Work item –
Return each entry exactly, with none missing.

Data section –
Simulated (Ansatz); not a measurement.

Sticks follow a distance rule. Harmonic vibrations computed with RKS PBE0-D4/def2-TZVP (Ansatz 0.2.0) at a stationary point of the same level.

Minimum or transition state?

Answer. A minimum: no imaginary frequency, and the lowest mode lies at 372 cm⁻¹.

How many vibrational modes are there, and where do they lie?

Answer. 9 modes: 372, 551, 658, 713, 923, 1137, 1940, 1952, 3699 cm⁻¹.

Task result –
Simulated (Ansatz); not a measurement.

Sticks follow a distance rule. Harmonic vibrations computed with RKS PBE0-D4/def2-TZVP (Ansatz 0.2.0) at a stationary point of the same level.

Minimum or transition state?

Answer. A minimum: no imaginary frequency, and the lowest mode lies at 372 cm⁻¹.

How many vibrational modes are there, and where do they lie?

Answer. 9 modes: 372, 551, 658, 713, 923, 1137, 1940, 1952, 3699 cm⁻¹.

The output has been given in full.